╭──

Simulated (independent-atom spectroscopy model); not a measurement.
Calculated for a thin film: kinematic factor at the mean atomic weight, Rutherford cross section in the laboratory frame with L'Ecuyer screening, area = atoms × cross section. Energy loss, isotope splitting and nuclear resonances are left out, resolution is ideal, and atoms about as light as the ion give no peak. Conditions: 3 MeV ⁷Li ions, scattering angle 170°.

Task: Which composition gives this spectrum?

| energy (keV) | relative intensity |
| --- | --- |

╰──

* **Task item**
Retype each record exactly, leaving nothing out.

* **Task answer**
Simulated (independent-atom spectroscopy model); not a measurement.
Calculated for a thin film: kinematic factor at the mean atomic weight, Rutherford cross section in the laboratory frame with L'Ecuyer screening, area = atoms × cross section. Energy loss, isotope splitting and nuclear resonances are left out, resolution is ideal, and atoms about as light as the ion give no peak. Conditions: 3 MeV ⁷Li ions, scattering angle 170°.

Task: Which composition gives this spectrum?

| energy (keV) | relative intensity |
| --- | --- |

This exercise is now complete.